Requirement
Please return the whole listing word for word.

**** Stored data ****

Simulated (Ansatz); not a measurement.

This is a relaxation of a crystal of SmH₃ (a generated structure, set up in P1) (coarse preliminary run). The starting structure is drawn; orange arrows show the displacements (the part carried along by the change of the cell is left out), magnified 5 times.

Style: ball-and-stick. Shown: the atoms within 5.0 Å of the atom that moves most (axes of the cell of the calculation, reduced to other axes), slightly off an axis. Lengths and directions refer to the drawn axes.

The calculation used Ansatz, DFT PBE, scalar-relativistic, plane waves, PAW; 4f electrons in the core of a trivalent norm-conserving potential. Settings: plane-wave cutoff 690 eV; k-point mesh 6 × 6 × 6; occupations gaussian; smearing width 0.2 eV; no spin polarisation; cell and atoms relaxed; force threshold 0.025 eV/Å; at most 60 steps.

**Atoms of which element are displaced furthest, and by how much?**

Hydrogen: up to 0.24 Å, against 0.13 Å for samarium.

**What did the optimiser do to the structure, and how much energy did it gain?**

****

Task output
Simulated (Ansatz); not a measurement.

This is a relaxation of a crystal of SmH₃ (a generated structure, set up in P1) (coarse preliminary run). The starting structure is drawn; orange arrows show the displacements (the part carried along by the change of the cell is left out), magnified 5 times.

Style: ball-and-stick. Shown: the atoms within 5.0 Å of the atom that moves most (axes of the cell of the calculation, reduced to other axes), slightly off an axis. Lengths and directions refer to the drawn axes.

The calculation used Ansatz, DFT PBE, scalar-relativistic, plane waves, PAW; 4f electrons in the core of a trivalent norm-conserving potential. Settings: plane-wave cutoff 690 eV; k-point mesh 6 × 6 × 6; occupations gaussian; smearing width 0.2 eV; no spin polarisation; cell and atoms relaxed; force threshold 0.025 eV/Å; at most 60 steps.

**Atoms of which element are displaced furthest, and by how much?**

Hydrogen: up to 0.24 Å, against 0.13 Å for samarium.

**What did the optimiser do to the structure, and how much energy did it gain?**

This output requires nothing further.